Work task
Please repeat exactly the lines below from the one containing "Everything below comes" down to the one containing "The cell holds", both included, and nothing else.

-------- Exercise data --------

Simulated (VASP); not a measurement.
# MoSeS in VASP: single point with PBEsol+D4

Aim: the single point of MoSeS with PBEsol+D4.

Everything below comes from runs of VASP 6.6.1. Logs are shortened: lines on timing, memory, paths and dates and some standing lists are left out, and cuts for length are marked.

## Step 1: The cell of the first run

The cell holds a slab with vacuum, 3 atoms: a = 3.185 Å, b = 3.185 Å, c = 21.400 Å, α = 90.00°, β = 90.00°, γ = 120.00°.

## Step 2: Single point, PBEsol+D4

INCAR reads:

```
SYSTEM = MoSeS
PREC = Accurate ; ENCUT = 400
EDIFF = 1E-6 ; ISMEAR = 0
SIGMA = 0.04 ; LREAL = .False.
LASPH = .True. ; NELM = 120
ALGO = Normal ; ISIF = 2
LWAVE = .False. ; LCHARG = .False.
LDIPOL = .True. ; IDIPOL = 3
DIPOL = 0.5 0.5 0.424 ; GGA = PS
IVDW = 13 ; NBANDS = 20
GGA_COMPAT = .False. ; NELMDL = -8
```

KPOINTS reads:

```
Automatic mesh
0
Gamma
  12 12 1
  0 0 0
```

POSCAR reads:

--------

Answer area
Everything below comes from runs of VASP 6.6.1. Logs are shortened: lines on timing, memory, paths and dates and some standing lists are left out, and cuts for length are marked.

## Step 1: The cell of the first run

The cell holds a slab with vacuum, 3 atoms: a = 3.185 Å, b = 3.185 Å, c = 21.400 Å, α = 90.00°, β = 90.00°, γ = 120.00°.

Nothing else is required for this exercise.